Task item:
Line by line, reproduce the material below exactly.

▬▬▬▬▬▬▬▬▬▬

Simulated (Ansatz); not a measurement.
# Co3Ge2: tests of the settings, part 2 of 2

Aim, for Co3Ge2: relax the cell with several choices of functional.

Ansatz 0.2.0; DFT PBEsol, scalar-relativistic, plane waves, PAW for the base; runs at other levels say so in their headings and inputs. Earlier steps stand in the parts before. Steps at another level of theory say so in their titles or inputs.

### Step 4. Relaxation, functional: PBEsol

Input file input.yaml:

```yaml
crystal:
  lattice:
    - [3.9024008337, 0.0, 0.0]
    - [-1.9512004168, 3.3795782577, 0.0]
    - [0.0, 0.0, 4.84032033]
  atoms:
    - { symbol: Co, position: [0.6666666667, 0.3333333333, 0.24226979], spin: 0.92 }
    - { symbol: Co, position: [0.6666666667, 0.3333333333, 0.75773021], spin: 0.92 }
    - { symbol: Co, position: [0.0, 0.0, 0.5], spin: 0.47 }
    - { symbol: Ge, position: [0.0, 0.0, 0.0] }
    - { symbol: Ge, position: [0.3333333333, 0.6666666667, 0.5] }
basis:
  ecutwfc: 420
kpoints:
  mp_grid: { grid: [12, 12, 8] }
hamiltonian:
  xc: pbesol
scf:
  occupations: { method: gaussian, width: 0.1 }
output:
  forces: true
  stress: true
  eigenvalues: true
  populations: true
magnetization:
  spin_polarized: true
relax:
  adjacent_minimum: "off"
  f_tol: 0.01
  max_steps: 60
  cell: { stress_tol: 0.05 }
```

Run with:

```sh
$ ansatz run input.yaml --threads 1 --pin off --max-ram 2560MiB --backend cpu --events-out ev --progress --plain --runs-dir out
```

▬▬▬▬▬▬▬▬▬▬

Problem solution:
Simulated (Ansatz); not a measurement.
# Co3Ge2: tests of the settings, part 2 of 2

Aim, for Co3Ge2: relax the cell with several choices of functional.

Ansatz 0.2.0; DFT PBEsol, scalar-relativistic, plane waves, PAW for the base; runs at other levels say so in their headings and inputs. Earlier steps stand in the parts before. Steps at another level of theory say so in their titles or inputs.

### Step 4. Relaxation, functional: PBEsol

Input file input.yaml:

```yaml
crystal:
  lattice:
    - [3.9024008337, 0.0, 0.0]
    - [-1.9512004168, 3.3795782577, 0.0]
    - [0.0, 0.0, 4.84032033]
  atoms:
    - { symbol: Co, position: [0.6666666667, 0.3333333333, 0.24226979], spin: 0.92 }
    - { symbol: Co, position: [0.6666666667, 0.3333333333, 0.75773021], spin: 0.92 }
    - { symbol: Co, position: [0.0, 0.0, 0.5], spin: 0.47 }
    - { symbol: Ge, position: [0.0, 0.0, 0.0] }
    - { symbol: Ge, position: [0.3333333333, 0.6666666667, 0.5] }
basis:
  ecutwfc: 420
kpoints:
  mp_grid: { grid: [12, 12, 8] }
hamiltonian:
  xc: pbesol
scf:
  occupations: { method: gaussian, width: 0.1 }
output:
  forces: true
  stress: true
  eigenvalues: true
  populations: true
magnetization:
  spin_polarized: true
relax:
  adjacent_minimum: "off"
  f_tol: 0.01
  max_steps: 60
  cell: { stress_tol: 0.05 }
```

Run with:

```sh
$ ansatz run input.yaml --threads 1 --pin off --max-ram 2560MiB --backend cpu --events-out ev --progress --plain --runs-dir out
```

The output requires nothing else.